--- Data listing ---
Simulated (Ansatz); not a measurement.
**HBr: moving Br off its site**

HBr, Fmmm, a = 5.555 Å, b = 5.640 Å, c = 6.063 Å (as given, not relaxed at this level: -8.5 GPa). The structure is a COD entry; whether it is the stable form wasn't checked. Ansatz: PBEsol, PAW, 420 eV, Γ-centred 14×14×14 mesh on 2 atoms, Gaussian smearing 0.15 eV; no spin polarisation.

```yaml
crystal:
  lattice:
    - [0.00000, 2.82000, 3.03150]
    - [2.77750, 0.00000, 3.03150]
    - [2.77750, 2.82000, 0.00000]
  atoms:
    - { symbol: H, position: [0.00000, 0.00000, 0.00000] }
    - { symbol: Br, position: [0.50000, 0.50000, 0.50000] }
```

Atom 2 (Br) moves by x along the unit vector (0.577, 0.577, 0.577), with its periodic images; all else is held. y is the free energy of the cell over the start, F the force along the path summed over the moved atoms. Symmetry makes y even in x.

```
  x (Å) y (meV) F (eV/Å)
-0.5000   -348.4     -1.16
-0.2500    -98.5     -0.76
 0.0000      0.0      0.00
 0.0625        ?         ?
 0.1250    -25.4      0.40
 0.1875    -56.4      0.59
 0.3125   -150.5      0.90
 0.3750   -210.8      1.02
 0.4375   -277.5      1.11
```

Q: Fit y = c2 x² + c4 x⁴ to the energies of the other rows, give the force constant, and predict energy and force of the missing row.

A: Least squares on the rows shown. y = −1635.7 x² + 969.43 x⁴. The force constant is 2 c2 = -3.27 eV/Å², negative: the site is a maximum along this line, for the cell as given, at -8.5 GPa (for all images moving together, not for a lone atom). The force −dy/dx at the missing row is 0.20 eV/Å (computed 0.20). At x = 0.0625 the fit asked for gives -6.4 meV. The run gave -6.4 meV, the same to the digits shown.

--- Exercise ---
Among the records above, a stretch begins at the line containing "HBr, Fmmm, a" and ends at the line containing "Q: Fit y = c2". Restate that stretch word for word, and nothing else.

--- Exercise answer ---
HBr, Fmmm, a = 5.555 Å, b = 5.640 Å, c = 6.063 Å (as given, not relaxed at this level: -8.5 GPa). The structure is a COD entry; whether it is the stable form wasn't checked. Ansatz: PBEsol, PAW, 420 eV, Γ-centred 14×14×14 mesh on 2 atoms, Gaussian smearing 0.15 eV; no spin polarisation.

```yaml
crystal:
  lattice:
    - [0.00000, 2.82000, 3.03150]
    - [2.77750, 0.00000, 3.03150]
    - [2.77750, 2.82000, 0.00000]
  atoms:
    - { symbol: H, position: [0.00000, 0.00000, 0.00000] }
    - { symbol: Br, position: [0.50000, 0.50000, 0.50000] }
```

Atom 2 (Br) moves by x along the unit vector (0.577, 0.577, 0.577), with its periodic images; all else is held. y is the free energy of the cell over the start, F the force along the path summed over the moved atoms. Symmetry makes y even in x.

```
  x (Å) y (meV) F (eV/Å)
-0.5000   -348.4     -1.16
-0.2500    -98.5     -0.76
 0.0000      0.0      0.00
 0.0625        ?         ?
 0.1250    -25.4      0.40
 0.1875    -56.4      0.59
 0.3125   -150.5      0.90
 0.3750   -210.8      1.02
 0.4375   -277.5      1.11
```

Q: Fit y = c2 x² + c4 x⁴ to the energies of the other rows, give the force constant, and predict energy and force of the missing row.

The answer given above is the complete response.